WORK ORDER -
Copy out each record below, exactly as given.

--- DATA SUPPLIED Enclosed Below ---

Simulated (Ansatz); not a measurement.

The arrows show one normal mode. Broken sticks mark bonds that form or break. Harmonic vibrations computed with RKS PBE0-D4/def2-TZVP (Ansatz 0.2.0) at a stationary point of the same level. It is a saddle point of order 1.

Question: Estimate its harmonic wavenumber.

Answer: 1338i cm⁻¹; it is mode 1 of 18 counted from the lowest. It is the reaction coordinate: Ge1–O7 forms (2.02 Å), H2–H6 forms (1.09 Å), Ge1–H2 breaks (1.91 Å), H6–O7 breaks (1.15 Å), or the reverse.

--- End of Enclosed DATA SUPPLIED ---

REPLY -
Simulated (Ansatz); not a measurement.

The arrows show one normal mode. Broken sticks mark bonds that form or break. Harmonic vibrations computed with RKS PBE0-D4/def2-TZVP (Ansatz 0.2.0) at a stationary point of the same level. It is a saddle point of order 1.

Question: Estimate its harmonic wavenumber.

Answer: 1338i cm⁻¹; it is mode 1 of 18 counted from the lowest. It is the reaction coordinate: Ge1–O7 forms (2.02 Å), H2–H6 forms (1.09 Å), Ge1–H2 breaks (1.91 Å), H6–O7 breaks (1.15 Å), or the reverse.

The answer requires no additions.